ACTION ITEM
Only one span of the listing below is wanted: the lines from the one with "Question: Which electronic" through the one with "Answer: The run", reproduced exactly, both ends kept.

SUPPLIED DATA
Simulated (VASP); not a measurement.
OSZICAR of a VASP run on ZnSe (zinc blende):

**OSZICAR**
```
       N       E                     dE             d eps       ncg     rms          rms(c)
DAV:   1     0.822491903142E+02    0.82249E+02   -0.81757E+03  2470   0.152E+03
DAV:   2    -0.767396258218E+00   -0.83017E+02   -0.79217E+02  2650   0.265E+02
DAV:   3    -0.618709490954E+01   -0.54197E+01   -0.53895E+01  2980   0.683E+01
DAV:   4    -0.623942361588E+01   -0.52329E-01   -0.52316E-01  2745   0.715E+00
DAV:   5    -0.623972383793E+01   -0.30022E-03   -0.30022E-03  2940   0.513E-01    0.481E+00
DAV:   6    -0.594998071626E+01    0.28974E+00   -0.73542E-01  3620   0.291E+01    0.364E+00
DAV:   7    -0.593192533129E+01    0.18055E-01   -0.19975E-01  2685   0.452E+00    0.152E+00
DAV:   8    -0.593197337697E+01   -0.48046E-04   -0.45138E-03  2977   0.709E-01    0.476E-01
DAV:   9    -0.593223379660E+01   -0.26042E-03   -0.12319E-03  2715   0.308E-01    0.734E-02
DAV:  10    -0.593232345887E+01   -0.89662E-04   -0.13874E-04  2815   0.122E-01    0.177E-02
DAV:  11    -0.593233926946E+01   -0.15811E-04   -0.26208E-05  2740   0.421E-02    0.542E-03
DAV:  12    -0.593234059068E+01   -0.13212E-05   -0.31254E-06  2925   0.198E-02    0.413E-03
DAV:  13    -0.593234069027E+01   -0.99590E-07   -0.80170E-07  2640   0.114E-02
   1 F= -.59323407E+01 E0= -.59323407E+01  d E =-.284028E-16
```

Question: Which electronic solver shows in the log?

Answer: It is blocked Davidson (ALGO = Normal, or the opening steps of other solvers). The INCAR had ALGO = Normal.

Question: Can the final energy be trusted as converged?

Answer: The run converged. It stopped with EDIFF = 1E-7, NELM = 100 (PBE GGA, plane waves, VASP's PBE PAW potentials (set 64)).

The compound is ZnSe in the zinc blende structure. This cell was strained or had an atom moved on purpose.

TASK RESULT
Question: Which electronic solver shows in the log?

Answer: It is blocked Davidson (ALGO = Normal, or the opening steps of other solvers). The INCAR had ALGO = Normal.

Question: Can the final energy be trusted as converged?

Answer: The run converged. It stopped with EDIFF = 1E-7, NELM = 100 (PBE GGA, plane waves, VASP's PBE PAW potentials (set 64)).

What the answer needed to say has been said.